--- Supplied information Enclosed Below ---

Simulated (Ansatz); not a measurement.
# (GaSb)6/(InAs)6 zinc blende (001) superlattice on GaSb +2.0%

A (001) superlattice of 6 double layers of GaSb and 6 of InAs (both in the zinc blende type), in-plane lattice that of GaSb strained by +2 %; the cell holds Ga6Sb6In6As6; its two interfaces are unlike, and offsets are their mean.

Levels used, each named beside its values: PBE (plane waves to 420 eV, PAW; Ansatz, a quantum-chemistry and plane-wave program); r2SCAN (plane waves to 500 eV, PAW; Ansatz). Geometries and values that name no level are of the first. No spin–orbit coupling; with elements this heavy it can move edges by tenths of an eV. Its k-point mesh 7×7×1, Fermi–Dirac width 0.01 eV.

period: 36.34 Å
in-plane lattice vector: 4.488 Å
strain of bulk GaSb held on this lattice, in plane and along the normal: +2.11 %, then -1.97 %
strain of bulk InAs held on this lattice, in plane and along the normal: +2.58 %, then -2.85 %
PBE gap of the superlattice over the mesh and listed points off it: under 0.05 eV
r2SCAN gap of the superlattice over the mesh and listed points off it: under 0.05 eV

--- End of Enclosed Supplied information ---

Your answer must be the full listing, restated word for word.

Simulated (Ansatz); not a measurement.
# (GaSb)6/(InAs)6 zinc blende (001) superlattice on GaSb +2.0%

A (001) superlattice of 6 double layers of GaSb and 6 of InAs (both in the zinc blende type), in-plane lattice that of GaSb strained by +2 %; the cell holds Ga6Sb6In6As6; its two interfaces are unlike, and offsets are their mean.

Levels used, each named beside its values: PBE (plane waves to 420 eV, PAW; Ansatz, a quantum-chemistry and plane-wave program); r2SCAN (plane waves to 500 eV, PAW; Ansatz). Geometries and values that name no level are of the first. No spin–orbit coupling; with elements this heavy it can move edges by tenths of an eV. Its k-point mesh 7×7×1, Fermi–Dirac width 0.01 eV.

period: 36.34 Å
in-plane lattice vector: 4.488 Å
strain of bulk GaSb held on this lattice, in plane and along the normal: +2.11 %, then -1.97 %
strain of bulk InAs held on this lattice, in plane and along the normal: +2.58 %, then -2.85 %
PBE gap of the superlattice over the mesh and listed points off it: under 0.05 eV
r2SCAN gap of the superlattice over the mesh and listed points off it: under 0.05 eV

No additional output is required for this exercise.